WORK ITEM
Print every line of the listing exactly, please.

== == ==
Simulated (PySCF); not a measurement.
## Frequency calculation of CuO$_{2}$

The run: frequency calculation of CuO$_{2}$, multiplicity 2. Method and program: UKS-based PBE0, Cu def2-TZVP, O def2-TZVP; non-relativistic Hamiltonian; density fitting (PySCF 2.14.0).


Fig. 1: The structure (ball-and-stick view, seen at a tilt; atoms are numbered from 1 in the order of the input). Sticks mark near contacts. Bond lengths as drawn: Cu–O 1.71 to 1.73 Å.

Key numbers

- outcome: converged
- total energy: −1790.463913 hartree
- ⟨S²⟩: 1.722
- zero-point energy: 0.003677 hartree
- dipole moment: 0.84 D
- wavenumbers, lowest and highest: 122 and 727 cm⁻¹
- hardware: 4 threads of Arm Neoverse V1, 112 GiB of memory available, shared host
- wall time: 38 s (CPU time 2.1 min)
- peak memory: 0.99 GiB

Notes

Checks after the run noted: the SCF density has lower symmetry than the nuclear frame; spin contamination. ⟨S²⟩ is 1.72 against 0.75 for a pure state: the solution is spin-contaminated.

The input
== == ==

EXERCISE SOLUTION
Simulated (PySCF); not a measurement.
## Frequency calculation of CuO$_{2}$

The run: frequency calculation of CuO$_{2}$, multiplicity 2. Method and program: UKS-based PBE0, Cu def2-TZVP, O def2-TZVP; non-relativistic Hamiltonian; density fitting (PySCF 2.14.0).


Fig. 1: The structure (ball-and-stick view, seen at a tilt; atoms are numbered from 1 in the order of the input). Sticks mark near contacts. Bond lengths as drawn: Cu–O 1.71 to 1.73 Å.

Key numbers

- outcome: converged
- total energy: −1790.463913 hartree
- ⟨S²⟩: 1.722
- zero-point energy: 0.003677 hartree
- dipole moment: 0.84 D
- wavenumbers, lowest and highest: 122 and 727 cm⁻¹
- hardware: 4 threads of Arm Neoverse V1, 112 GiB of memory available, shared host
- wall time: 38 s (CPU time 2.1 min)
- peak memory: 0.99 GiB

Notes

Checks after the run noted: the SCF density has lower symmetry than the nuclear frame; spin contamination. ⟨S²⟩ is 1.72 against 0.75 for a pure state: the solution is spin-contaminated.

The input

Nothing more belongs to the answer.